Work item> Repeat the entries that follow from start to finish, keeping every character.

[Opening Data for analysis section]

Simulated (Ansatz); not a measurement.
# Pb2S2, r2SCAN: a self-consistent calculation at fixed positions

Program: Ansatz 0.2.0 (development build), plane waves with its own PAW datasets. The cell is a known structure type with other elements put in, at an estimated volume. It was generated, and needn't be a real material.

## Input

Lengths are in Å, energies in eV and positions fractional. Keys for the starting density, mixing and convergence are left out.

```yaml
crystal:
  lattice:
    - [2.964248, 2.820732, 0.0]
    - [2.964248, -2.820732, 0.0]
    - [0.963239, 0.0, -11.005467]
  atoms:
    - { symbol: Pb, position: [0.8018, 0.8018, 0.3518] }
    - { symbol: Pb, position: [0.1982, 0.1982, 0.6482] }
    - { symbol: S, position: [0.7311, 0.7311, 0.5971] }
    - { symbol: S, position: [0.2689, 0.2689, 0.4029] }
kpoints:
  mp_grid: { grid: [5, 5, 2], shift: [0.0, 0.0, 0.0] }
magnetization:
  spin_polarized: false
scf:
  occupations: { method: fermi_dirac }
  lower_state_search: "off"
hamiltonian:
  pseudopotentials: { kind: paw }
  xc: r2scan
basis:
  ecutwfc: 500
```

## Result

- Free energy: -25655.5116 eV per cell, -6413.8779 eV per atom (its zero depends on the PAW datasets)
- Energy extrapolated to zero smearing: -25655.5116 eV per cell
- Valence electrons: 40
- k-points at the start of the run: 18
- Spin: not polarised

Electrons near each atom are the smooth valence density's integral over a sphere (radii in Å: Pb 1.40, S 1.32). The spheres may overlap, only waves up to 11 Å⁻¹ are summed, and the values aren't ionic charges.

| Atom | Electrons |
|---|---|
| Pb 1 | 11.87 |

[Closing Data for analysis section]

Written reply>
Simulated (Ansatz); not a measurement.
# Pb2S2, r2SCAN: a self-consistent calculation at fixed positions

Program: Ansatz 0.2.0 (development build), plane waves with its own PAW datasets. The cell is a known structure type with other elements put in, at an estimated volume. It was generated, and needn't be a real material.

## Input

Lengths are in Å, energies in eV and positions fractional. Keys for the starting density, mixing and convergence are left out.

```yaml
crystal:
  lattice:
    - [2.964248, 2.820732, 0.0]
    - [2.964248, -2.820732, 0.0]
    - [0.963239, 0.0, -11.005467]
  atoms:
    - { symbol: Pb, position: [0.8018, 0.8018, 0.3518] }
    - { symbol: Pb, position: [0.1982, 0.1982, 0.6482] }
    - { symbol: S, position: [0.7311, 0.7311, 0.5971] }
    - { symbol: S, position: [0.2689, 0.2689, 0.4029] }
kpoints:
  mp_grid: { grid: [5, 5, 2], shift: [0.0, 0.0, 0.0] }
magnetization:
  spin_polarized: false
scf:
  occupations: { method: fermi_dirac }
  lower_state_search: "off"
hamiltonian:
  pseudopotentials: { kind: paw }
  xc: r2scan
basis:
  ecutwfc: 500
```

## Result

- Free energy: -25655.5116 eV per cell, -6413.8779 eV per atom (its zero depends on the PAW datasets)
- Energy extrapolated to zero smearing: -25655.5116 eV per cell
- Valence electrons: 40
- k-points at the start of the run: 18
- Spin: not polarised

Electrons near each atom are the smooth valence density's integral over a sphere (radii in Å: Pb 1.40, S 1.32). The spheres may overlap, only waves up to 11 Å⁻¹ are summed, and the values aren't ionic charges.

| Atom | Electrons |
|---|---|
| Pb 1 | 11.87 |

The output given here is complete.